━━━━━━━━━━━━━━━━━━━━━━━━━━━━━━

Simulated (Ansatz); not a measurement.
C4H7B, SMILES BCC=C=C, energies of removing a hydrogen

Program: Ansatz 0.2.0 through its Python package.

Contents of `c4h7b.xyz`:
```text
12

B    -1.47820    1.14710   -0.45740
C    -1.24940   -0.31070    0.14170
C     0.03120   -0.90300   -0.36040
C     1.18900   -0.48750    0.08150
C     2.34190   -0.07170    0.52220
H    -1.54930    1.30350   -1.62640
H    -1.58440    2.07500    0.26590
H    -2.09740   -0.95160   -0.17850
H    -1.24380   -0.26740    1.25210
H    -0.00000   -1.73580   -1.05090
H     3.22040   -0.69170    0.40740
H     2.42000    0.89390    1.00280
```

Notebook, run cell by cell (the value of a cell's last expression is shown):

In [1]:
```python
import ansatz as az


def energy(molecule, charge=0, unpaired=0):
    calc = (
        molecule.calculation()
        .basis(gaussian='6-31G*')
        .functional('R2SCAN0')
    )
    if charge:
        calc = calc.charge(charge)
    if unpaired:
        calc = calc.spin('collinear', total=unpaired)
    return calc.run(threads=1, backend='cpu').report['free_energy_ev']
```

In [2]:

━━━━━━━━━━━━━━━━━━━━━━━━━━━━━━

▸ **Requirement**
Go through the listing and copy all of it exactly.

▸ **Written answer**
Simulated (Ansatz); not a measurement.
C4H7B, SMILES BCC=C=C, energies of removing a hydrogen

Program: Ansatz 0.2.0 through its Python package.

Contents of `c4h7b.xyz`:
```text
12

B    -1.47820    1.14710   -0.45740
C    -1.24940   -0.31070    0.14170
C     0.03120   -0.90300   -0.36040
C     1.18900   -0.48750    0.08150
C     2.34190   -0.07170    0.52220
H    -1.54930    1.30350   -1.62640
H    -1.58440    2.07500    0.26590
H    -2.09740   -0.95160   -0.17850
H    -1.24380   -0.26740    1.25210
H    -0.00000   -1.73580   -1.05090
H     3.22040   -0.69170    0.40740
H     2.42000    0.89390    1.00280
```

Notebook, run cell by cell (the value of a cell's last expression is shown):

In [1]:
```python
import ansatz as az


def energy(molecule, charge=0, unpaired=0):
    calc = (
        molecule.calculation()
        .basis(gaussian='6-31G*')
        .functional('R2SCAN0')
    )
    if charge:
        calc = calc.charge(charge)
    if unpaired:
        calc = calc.spin('collinear', total=unpaired)
    return calc.run(threads=1, backend='cpu').report['free_energy_ev']
```

In [2]:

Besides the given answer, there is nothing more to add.